#### Task item:
Copy exactly, please, each line of the data below until the line that contains "Give the values." has been copied, beginning at the top.

#### Recorded information:
=== Begin Enclosure ===
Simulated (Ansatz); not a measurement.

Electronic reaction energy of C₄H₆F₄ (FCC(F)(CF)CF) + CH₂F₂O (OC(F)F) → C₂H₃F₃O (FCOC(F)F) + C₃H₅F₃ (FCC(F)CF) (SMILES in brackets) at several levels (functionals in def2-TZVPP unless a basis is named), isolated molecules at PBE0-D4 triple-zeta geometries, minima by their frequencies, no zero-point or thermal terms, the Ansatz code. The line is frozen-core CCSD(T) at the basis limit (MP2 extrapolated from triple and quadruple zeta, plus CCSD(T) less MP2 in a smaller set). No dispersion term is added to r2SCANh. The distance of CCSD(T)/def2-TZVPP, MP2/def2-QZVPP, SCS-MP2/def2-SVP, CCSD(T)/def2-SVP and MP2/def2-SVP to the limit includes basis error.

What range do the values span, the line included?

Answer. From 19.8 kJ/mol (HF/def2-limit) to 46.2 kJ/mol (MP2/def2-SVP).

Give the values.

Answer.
=== End Enclosure ===

#### Answer area:
Simulated (Ansatz); not a measurement.

Electronic reaction energy of C₄H₆F₄ (FCC(F)(CF)CF) + CH₂F₂O (OC(F)F) → C₂H₃F₃O (FCOC(F)F) + C₃H₅F₃ (FCC(F)CF) (SMILES in brackets) at several levels (functionals in def2-TZVPP unless a basis is named), isolated molecules at PBE0-D4 triple-zeta geometries, minima by their frequencies, no zero-point or thermal terms, the Ansatz code. The line is frozen-core CCSD(T) at the basis limit (MP2 extrapolated from triple and quadruple zeta, plus CCSD(T) less MP2 in a smaller set). No dispersion term is added to r2SCANh. The distance of CCSD(T)/def2-TZVPP, MP2/def2-QZVPP, SCS-MP2/def2-SVP, CCSD(T)/def2-SVP and MP2/def2-SVP to the limit includes basis error.

What range do the values span, the line included?

Answer. From 19.8 kJ/mol (HF/def2-limit) to 46.2 kJ/mol (MP2/def2-SVP).

Give the values.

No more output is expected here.